### Exercise
All records should be written out again exactly.

++++++++++

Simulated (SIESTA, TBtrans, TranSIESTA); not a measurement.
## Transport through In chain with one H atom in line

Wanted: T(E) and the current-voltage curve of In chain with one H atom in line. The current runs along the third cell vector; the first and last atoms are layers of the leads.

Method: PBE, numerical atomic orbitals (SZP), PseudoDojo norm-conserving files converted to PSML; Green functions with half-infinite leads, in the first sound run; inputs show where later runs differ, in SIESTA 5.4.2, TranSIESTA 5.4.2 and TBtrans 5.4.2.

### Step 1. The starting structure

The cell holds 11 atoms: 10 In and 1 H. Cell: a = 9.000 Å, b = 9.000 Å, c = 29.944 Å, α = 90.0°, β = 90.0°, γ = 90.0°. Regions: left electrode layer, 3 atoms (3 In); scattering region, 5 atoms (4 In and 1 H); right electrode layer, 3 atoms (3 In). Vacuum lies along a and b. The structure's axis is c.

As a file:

++++++++++

### Reply
Simulated (SIESTA, TBtrans, TranSIESTA); not a measurement.
## Transport through In chain with one H atom in line

Wanted: T(E) and the current-voltage curve of In chain with one H atom in line. The current runs along the third cell vector; the first and last atoms are layers of the leads.

Method: PBE, numerical atomic orbitals (SZP), PseudoDojo norm-conserving files converted to PSML; Green functions with half-infinite leads, in the first sound run; inputs show where later runs differ, in SIESTA 5.4.2, TranSIESTA 5.4.2 and TBtrans 5.4.2.

### Step 1. The starting structure

The cell holds 11 atoms: 10 In and 1 H. Cell: a = 9.000 Å, b = 9.000 Å, c = 29.944 Å, α = 90.0°, β = 90.0°, γ = 90.0°. Regions: left electrode layer, 3 atoms (3 In); scattering region, 5 atoms (4 In and 1 H); right electrode layer, 3 atoms (3 In). Vacuum lies along a and b. The structure's axis is c.

As a file:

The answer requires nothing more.